....................

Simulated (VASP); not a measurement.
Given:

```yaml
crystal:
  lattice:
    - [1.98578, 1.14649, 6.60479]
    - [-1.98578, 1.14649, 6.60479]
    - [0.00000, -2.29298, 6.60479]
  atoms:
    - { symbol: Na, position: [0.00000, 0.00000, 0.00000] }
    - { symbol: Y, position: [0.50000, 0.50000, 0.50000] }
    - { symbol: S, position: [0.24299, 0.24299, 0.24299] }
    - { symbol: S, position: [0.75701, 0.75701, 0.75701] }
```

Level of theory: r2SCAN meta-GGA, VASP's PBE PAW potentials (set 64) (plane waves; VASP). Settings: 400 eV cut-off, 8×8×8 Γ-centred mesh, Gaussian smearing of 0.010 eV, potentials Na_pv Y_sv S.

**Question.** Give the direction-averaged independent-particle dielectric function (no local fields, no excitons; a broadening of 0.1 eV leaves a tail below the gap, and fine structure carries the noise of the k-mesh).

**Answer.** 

....................

Activity →
Look back at the data above. Transcribe exactly the lines starting at the line that contains "Level of theory: r2SCAN" and ending at the line that contains "of the k-mesh).".

Expected answer →
Level of theory: r2SCAN meta-GGA, VASP's PBE PAW potentials (set 64) (plane waves; VASP). Settings: 400 eV cut-off, 8×8×8 Γ-centred mesh, Gaussian smearing of 0.010 eV, potentials Na_pv Y_sv S.

**Question.** Give the direction-averaged independent-particle dielectric function (no local fields, no excitons; a broadening of 0.1 eV leaves a tail below the gap, and fine structure carries the noise of the k-mesh).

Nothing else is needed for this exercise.